*Work order*: Each of the lines below must be restated exactly.

********************

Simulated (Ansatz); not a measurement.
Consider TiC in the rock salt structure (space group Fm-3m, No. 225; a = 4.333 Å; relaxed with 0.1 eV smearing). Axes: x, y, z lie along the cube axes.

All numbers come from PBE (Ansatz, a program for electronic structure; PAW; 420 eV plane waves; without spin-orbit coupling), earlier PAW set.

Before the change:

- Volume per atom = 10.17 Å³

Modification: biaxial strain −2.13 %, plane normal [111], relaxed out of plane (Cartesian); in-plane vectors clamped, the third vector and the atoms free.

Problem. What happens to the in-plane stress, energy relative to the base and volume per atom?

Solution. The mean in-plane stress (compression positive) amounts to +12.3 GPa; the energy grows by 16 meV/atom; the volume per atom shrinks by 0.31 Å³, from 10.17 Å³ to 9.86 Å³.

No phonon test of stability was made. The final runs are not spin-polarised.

********************

*Exercise answer*:
Simulated (Ansatz); not a measurement.
Consider TiC in the rock salt structure (space group Fm-3m, No. 225; a = 4.333 Å; relaxed with 0.1 eV smearing). Axes: x, y, z lie along the cube axes.

All numbers come from PBE (Ansatz, a program for electronic structure; PAW; 420 eV plane waves; without spin-orbit coupling), earlier PAW set.

Before the change:

- Volume per atom = 10.17 Å³

Modification: biaxial strain −2.13 %, plane normal [111], relaxed out of plane (Cartesian); in-plane vectors clamped, the third vector and the atoms free.

Problem. What happens to the in-plane stress, energy relative to the base and volume per atom?

Solution. The mean in-plane stress (compression positive) amounts to +12.3 GPa; the energy grows by 16 meV/atom; the volume per atom shrinks by 0.31 Å³, from 10.17 Å³ to 9.86 Å³.

No phonon test of stability was made. The final runs are not spin-polarised.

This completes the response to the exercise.